REQUIREMENT:
Take the data below. Output it exactly from its first line through the line containing "The cell was".

===== ENTRIES PROVIDED =====

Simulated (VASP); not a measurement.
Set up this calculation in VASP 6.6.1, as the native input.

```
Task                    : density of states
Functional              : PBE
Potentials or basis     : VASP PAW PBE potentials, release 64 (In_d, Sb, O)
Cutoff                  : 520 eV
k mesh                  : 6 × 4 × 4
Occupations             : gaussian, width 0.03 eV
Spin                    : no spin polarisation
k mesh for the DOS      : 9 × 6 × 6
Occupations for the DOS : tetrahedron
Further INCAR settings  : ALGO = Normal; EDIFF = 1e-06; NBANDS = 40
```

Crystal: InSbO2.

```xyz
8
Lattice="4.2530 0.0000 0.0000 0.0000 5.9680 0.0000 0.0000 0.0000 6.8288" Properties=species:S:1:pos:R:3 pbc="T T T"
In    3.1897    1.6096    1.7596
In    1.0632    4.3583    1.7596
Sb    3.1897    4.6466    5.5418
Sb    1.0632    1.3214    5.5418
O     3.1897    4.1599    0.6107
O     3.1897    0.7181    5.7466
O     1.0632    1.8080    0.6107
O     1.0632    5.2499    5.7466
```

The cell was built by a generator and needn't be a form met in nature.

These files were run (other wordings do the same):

=====

RESPONSE:
Simulated (VASP); not a measurement.
Set up this calculation in VASP 6.6.1, as the native input.

```
Task                    : density of states
Functional              : PBE
Potentials or basis     : VASP PAW PBE potentials, release 64 (In_d, Sb, O)
Cutoff                  : 520 eV
k mesh                  : 6 × 4 × 4
Occupations             : gaussian, width 0.03 eV
Spin                    : no spin polarisation
k mesh for the DOS      : 9 × 6 × 6
Occupations for the DOS : tetrahedron
Further INCAR settings  : ALGO = Normal; EDIFF = 1e-06; NBANDS = 40
```

Crystal: InSbO2.

```xyz
8
Lattice="4.2530 0.0000 0.0000 0.0000 5.9680 0.0000 0.0000 0.0000 6.8288" Properties=species:S:1:pos:R:3 pbc="T T T"
In    3.1897    1.6096    1.7596
In    1.0632    4.3583    1.7596
Sb    3.1897    4.6466    5.5418
Sb    1.0632    1.3214    5.5418
O     3.1897    4.1599    0.6107
O     3.1897    0.7181    5.7466
O     1.0632    1.8080    0.6107
O     1.0632    5.2499    5.7466
```

The cell was built by a generator and needn't be a form met in nature.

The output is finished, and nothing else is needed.